**WORK INSTRUCTION**
Repeat exactly the lines below that lie between the line with "The reacting system" and the line with "No. A lies 16.9", counting both of those lines as part of the answer.

**DATA LISTING**
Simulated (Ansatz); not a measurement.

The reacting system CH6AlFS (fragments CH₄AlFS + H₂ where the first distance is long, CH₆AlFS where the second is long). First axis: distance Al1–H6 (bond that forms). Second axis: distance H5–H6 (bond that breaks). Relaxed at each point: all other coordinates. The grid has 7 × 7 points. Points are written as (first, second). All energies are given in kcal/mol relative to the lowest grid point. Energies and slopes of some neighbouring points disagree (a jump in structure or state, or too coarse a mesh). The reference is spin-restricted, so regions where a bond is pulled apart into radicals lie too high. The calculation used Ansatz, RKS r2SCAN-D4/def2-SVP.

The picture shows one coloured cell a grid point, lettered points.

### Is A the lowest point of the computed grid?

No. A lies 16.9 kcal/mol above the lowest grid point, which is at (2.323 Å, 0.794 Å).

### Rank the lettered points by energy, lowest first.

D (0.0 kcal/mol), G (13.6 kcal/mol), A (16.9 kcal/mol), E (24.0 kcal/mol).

**WRITTEN REPLY**
The reacting system CH6AlFS (fragments CH₄AlFS + H₂ where the first distance is long, CH₆AlFS where the second is long). First axis: distance Al1–H6 (bond that forms). Second axis: distance H5–H6 (bond that breaks). Relaxed at each point: all other coordinates. The grid has 7 × 7 points. Points are written as (first, second). All energies are given in kcal/mol relative to the lowest grid point. Energies and slopes of some neighbouring points disagree (a jump in structure or state, or too coarse a mesh). The reference is spin-restricted, so regions where a bond is pulled apart into radicals lie too high. The calculation used Ansatz, RKS r2SCAN-D4/def2-SVP.

The picture shows one coloured cell a grid point, lettered points.

### Is A the lowest point of the computed grid?

No. A lies 16.9 kcal/mol above the lowest grid point, which is at (2.323 Å, 0.794 Å).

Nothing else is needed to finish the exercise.